- _Supplied entries_
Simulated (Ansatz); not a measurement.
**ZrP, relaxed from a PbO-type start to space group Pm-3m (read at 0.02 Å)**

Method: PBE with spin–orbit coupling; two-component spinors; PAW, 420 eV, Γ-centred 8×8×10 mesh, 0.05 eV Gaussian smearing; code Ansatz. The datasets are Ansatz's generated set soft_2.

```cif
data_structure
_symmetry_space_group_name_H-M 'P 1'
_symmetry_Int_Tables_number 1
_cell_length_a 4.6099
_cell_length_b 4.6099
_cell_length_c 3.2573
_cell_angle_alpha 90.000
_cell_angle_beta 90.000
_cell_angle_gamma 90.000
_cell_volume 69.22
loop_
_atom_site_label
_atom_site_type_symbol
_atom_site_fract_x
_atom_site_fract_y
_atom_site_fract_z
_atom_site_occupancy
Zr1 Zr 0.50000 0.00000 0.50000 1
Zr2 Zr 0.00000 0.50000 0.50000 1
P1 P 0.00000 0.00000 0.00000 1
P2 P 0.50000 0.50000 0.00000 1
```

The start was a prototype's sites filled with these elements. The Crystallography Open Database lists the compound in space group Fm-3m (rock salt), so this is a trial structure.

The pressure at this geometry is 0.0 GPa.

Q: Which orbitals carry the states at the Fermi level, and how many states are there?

- _Work request_
Each line of the listing needs to be transcribed exactly.

- _Exercise solution_
Simulated (Ansatz); not a measurement.
**ZrP, relaxed from a PbO-type start to space group Pm-3m (read at 0.02 Å)**

Method: PBE with spin–orbit coupling; two-component spinors; PAW, 420 eV, Γ-centred 8×8×10 mesh, 0.05 eV Gaussian smearing; code Ansatz. The datasets are Ansatz's generated set soft_2.

```cif
data_structure
_symmetry_space_group_name_H-M 'P 1'
_symmetry_Int_Tables_number 1
_cell_length_a 4.6099
_cell_length_b 4.6099
_cell_length_c 3.2573
_cell_angle_alpha 90.000
_cell_angle_beta 90.000
_cell_angle_gamma 90.000
_cell_volume 69.22
loop_
_atom_site_label
_atom_site_type_symbol
_atom_site_fract_x
_atom_site_fract_y
_atom_site_fract_z
_atom_site_occupancy
Zr1 Zr 0.50000 0.00000 0.50000 1
Zr2 Zr 0.00000 0.50000 0.50000 1
P1 P 0.00000 0.00000 0.00000 1
P2 P 0.50000 0.50000 0.00000 1
```

The start was a prototype's sites filled with these elements. The Crystallography Open Database lists the compound in space group Fm-3m (rock salt), so this is a trial structure.

The pressure at this geometry is 0.0 GPa.

Q: Which orbitals carry the states at the Fermi level, and how many states are there?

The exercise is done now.